[Start of section]

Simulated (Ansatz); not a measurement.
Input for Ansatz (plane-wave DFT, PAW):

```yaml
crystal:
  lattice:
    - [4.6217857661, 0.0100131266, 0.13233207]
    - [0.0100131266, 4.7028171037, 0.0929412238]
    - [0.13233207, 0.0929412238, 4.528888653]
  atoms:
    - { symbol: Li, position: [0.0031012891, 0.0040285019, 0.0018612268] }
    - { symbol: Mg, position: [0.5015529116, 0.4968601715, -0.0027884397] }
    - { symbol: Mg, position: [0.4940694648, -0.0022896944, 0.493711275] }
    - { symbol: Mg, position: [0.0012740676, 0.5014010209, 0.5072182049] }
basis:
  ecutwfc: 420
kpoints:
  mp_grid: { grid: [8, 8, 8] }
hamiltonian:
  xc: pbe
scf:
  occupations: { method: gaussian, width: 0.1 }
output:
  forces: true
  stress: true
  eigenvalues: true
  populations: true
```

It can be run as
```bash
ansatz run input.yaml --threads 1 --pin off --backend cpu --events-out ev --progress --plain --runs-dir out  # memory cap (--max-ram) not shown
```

[End of section]

**Action item**
Write out the complete listing above, exactly as it reads.

**Expected answer**
Simulated (Ansatz); not a measurement.
Input for Ansatz (plane-wave DFT, PAW):

```yaml
crystal:
  lattice:
    - [4.6217857661, 0.0100131266, 0.13233207]
    - [0.0100131266, 4.7028171037, 0.0929412238]
    - [0.13233207, 0.0929412238, 4.528888653]
  atoms:
    - { symbol: Li, position: [0.0031012891, 0.0040285019, 0.0018612268] }
    - { symbol: Mg, position: [0.5015529116, 0.4968601715, -0.0027884397] }
    - { symbol: Mg, position: [0.4940694648, -0.0022896944, 0.493711275] }
    - { symbol: Mg, position: [0.0012740676, 0.5014010209, 0.5072182049] }
basis:
  ecutwfc: 420
kpoints:
  mp_grid: { grid: [8, 8, 8] }
hamiltonian:
  xc: pbe
scf:
  occupations: { method: gaussian, width: 0.1 }
output:
  forces: true
  stress: true
  eigenvalues: true
  populations: true
```

It can be run as
```bash
ansatz run input.yaml --threads 1 --pin off --backend cpu --events-out ev --progress --plain --runs-dir out  # memory cap (--max-ram) not shown
```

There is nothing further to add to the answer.